» **Action item**: The listing below holds a line with "The compound is" and a line with "The run above". Reproduce those two lines exactly, plus everything between them.

» **Dataset**:
================================

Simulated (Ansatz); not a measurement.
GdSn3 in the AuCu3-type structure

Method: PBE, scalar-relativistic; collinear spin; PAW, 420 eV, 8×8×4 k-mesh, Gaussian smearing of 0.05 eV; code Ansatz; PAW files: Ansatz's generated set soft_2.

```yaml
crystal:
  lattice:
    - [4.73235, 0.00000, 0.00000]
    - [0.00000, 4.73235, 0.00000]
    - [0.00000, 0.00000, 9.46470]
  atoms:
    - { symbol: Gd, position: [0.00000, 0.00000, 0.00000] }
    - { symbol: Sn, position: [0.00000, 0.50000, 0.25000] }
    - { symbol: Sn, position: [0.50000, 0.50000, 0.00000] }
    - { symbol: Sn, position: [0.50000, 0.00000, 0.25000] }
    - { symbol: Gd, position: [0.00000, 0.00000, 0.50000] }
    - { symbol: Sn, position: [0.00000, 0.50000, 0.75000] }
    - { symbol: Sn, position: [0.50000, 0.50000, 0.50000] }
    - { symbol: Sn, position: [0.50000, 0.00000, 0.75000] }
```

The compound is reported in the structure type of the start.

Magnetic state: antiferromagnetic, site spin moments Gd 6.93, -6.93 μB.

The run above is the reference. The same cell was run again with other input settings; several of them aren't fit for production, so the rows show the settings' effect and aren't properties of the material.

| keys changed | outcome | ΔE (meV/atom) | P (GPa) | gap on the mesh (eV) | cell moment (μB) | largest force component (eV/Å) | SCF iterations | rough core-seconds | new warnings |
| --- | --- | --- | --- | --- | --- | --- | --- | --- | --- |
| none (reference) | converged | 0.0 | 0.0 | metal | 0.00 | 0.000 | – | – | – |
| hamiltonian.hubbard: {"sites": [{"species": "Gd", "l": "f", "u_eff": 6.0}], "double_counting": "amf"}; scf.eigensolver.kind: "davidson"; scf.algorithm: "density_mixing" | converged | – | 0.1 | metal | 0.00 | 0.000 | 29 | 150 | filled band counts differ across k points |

================================

» **Response area**:
The compound is reported in the structure type of the start.

Magnetic state: antiferromagnetic, site spin moments Gd 6.93, -6.93 μB.

The run above is the reference. The same cell was run again with other input settings; several of them aren't fit for production, so the rows show the settings' effect and aren't properties of the material.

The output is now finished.